··········

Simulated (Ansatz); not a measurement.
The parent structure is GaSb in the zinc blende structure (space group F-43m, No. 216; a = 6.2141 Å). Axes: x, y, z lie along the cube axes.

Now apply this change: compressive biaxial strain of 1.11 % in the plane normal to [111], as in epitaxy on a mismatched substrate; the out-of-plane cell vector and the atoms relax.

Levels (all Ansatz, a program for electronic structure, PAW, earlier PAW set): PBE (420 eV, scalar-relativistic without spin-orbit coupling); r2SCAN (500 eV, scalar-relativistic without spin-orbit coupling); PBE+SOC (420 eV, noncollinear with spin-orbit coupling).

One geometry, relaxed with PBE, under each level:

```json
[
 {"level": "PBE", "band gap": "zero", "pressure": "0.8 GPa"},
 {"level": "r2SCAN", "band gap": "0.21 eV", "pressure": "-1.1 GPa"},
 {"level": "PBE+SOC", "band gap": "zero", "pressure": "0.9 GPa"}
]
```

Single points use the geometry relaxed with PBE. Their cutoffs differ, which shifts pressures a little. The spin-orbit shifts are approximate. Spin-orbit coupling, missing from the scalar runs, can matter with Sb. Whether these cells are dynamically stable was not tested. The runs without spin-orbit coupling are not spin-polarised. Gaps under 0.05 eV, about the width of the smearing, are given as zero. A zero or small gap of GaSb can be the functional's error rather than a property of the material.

··········

## [Required action]
The reply should hold only the lines from the first line of the listing above through the line with "Now apply this", each copied exactly.

## [Written solution]
Simulated (Ansatz); not a measurement.
The parent structure is GaSb in the zinc blende structure (space group F-43m, No. 216; a = 6.2141 Å). Axes: x, y, z lie along the cube axes.

Now apply this change: compressive biaxial strain of 1.11 % in the plane normal to [111], as in epitaxy on a mismatched substrate; the out-of-plane cell vector and the atoms relax.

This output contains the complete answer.